From the first line through the one containing "Answer: 1.857 eV/Å.", restate the listing word for word, and give no other lines.

▶ _Dataset entries_
==========

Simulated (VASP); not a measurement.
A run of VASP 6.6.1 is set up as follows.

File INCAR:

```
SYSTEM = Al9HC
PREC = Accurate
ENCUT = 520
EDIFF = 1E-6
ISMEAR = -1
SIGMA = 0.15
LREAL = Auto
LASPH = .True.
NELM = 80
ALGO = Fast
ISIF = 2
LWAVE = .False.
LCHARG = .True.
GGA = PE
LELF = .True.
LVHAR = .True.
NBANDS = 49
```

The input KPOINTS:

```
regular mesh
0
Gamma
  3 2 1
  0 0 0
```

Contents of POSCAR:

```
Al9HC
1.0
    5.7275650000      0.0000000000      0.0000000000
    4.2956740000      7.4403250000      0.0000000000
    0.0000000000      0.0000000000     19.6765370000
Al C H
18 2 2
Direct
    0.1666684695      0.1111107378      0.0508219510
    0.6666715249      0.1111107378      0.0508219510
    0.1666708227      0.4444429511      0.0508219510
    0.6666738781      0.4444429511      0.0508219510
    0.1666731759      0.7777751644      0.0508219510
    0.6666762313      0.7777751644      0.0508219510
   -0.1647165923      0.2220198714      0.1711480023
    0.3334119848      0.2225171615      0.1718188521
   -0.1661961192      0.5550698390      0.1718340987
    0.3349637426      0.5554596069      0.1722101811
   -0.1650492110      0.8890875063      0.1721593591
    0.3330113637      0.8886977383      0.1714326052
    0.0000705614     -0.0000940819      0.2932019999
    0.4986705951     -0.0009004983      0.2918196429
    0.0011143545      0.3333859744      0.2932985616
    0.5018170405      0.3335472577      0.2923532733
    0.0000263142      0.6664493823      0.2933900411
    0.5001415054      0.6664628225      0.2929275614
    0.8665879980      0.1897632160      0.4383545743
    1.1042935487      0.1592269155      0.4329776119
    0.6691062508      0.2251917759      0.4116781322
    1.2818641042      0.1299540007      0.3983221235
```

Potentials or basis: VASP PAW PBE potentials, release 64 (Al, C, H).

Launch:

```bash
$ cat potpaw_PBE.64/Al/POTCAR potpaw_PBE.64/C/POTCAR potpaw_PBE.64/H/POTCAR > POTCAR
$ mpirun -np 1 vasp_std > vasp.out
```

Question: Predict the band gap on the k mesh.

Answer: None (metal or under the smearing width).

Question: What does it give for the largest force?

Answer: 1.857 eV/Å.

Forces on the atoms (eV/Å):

==========

▶ _Problem solution_
Simulated (VASP); not a measurement.
A run of VASP 6.6.1 is set up as follows.

File INCAR:

```
SYSTEM = Al9HC
PREC = Accurate
ENCUT = 520
EDIFF = 1E-6
ISMEAR = -1
SIGMA = 0.15
LREAL = Auto
LASPH = .True.
NELM = 80
ALGO = Fast
ISIF = 2
LWAVE = .False.
LCHARG = .True.
GGA = PE
LELF = .True.
LVHAR = .True.
NBANDS = 49
```

The input KPOINTS:

```
regular mesh
0
Gamma
  3 2 1
  0 0 0
```

Contents of POSCAR:

```
Al9HC
1.0
    5.7275650000      0.0000000000      0.0000000000
    4.2956740000      7.4403250000      0.0000000000
    0.0000000000      0.0000000000     19.6765370000
Al C H
18 2 2
Direct
    0.1666684695      0.1111107378      0.0508219510
    0.6666715249      0.1111107378      0.0508219510
    0.1666708227      0.4444429511      0.0508219510
    0.6666738781      0.4444429511      0.0508219510
    0.1666731759      0.7777751644      0.0508219510
    0.6666762313      0.7777751644      0.0508219510
   -0.1647165923      0.2220198714      0.1711480023
    0.3334119848      0.2225171615      0.1718188521
   -0.1661961192      0.5550698390      0.1718340987
    0.3349637426      0.5554596069      0.1722101811
   -0.1650492110      0.8890875063      0.1721593591
    0.3330113637      0.8886977383      0.1714326052
    0.0000705614     -0.0000940819      0.2932019999
    0.4986705951     -0.0009004983      0.2918196429
    0.0011143545      0.3333859744      0.2932985616
    0.5018170405      0.3335472577      0.2923532733
    0.0000263142      0.6664493823      0.2933900411
    0.5001415054      0.6664628225      0.2929275614
    0.8665879980      0.1897632160      0.4383545743
    1.1042935487      0.1592269155      0.4329776119
    0.6691062508      0.2251917759      0.4116781322
    1.2818641042      0.1299540007      0.3983221235
```

Potentials or basis: VASP PAW PBE potentials, release 64 (Al, C, H).

Launch:

```bash
$ cat potpaw_PBE.64/Al/POTCAR potpaw_PBE.64/C/POTCAR potpaw_PBE.64/H/POTCAR > POTCAR
$ mpirun -np 1 vasp_std > vasp.out
```

Question: Predict the band gap on the k mesh.

Answer: None (metal or under the smearing width).

Question: What does it give for the largest force?

Answer: 1.857 eV/Å.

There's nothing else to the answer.